Records shown —
=== Begin Enclosure ===
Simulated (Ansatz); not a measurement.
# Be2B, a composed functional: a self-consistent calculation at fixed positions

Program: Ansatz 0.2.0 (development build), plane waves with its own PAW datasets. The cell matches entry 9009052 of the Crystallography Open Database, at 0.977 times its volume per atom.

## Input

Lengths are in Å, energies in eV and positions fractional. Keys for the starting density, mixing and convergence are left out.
=== End Enclosure ===

Work instruction — All lines of the data above must be repeated exactly.

Response box —
Simulated (Ansatz); not a measurement.
# Be2B, a composed functional: a self-consistent calculation at fixed positions

Program: Ansatz 0.2.0 (development build), plane waves with its own PAW datasets. The cell matches entry 9009052 of the Crystallography Open Database, at 0.977 times its volume per atom.

## Input

Lengths are in Å, energies in eV and positions fractional. Keys for the starting density, mixing and convergence are left out.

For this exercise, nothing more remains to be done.